**WORK TASK:**
Wherever the line with "VASP 6.6.1 |" sits in the listing below, transcribe from it up to and including the line with "spin polarisation |", exactly, and leave the remaining lines out.

**DATA FOR REVIEW:**
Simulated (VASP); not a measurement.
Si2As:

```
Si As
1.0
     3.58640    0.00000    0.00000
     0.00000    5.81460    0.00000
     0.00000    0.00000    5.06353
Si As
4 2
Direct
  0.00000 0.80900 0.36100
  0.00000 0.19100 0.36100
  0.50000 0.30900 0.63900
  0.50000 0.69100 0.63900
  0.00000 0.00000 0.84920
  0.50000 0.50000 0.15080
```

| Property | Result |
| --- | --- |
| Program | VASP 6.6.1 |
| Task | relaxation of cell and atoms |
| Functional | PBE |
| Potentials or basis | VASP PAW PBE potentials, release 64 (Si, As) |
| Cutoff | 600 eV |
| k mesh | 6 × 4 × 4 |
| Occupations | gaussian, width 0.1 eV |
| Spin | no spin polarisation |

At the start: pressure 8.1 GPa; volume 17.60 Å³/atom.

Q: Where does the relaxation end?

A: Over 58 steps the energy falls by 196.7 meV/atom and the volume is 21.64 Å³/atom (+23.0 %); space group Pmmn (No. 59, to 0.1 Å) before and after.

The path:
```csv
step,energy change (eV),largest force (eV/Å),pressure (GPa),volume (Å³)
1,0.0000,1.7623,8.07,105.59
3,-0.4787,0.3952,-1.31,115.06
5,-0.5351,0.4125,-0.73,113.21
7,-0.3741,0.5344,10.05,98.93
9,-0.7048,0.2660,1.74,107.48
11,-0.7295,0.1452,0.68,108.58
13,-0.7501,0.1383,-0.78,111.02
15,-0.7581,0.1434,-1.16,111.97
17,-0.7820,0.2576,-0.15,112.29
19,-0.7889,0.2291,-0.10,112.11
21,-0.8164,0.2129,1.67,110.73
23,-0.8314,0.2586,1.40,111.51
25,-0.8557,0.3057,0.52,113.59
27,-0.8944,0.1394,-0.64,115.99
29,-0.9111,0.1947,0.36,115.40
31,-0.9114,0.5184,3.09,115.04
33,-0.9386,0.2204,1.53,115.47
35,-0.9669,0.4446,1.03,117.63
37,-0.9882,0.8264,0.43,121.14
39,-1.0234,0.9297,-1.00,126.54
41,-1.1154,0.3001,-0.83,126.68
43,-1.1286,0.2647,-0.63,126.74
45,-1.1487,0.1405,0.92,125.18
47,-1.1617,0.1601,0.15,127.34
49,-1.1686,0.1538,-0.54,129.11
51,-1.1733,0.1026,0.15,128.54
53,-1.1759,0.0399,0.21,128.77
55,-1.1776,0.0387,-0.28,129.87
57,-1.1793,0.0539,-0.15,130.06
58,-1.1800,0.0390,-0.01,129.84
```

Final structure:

**EXERCISE RESPONSE:**
| Program | VASP 6.6.1 |
| Task | relaxation of cell and atoms |
| Functional | PBE |
| Potentials or basis | VASP PAW PBE potentials, release 64 (Si, As) |
| Cutoff | 600 eV |
| k mesh | 6 × 4 × 4 |
| Occupations | gaussian, width 0.1 eV |
| Spin | no spin polarisation |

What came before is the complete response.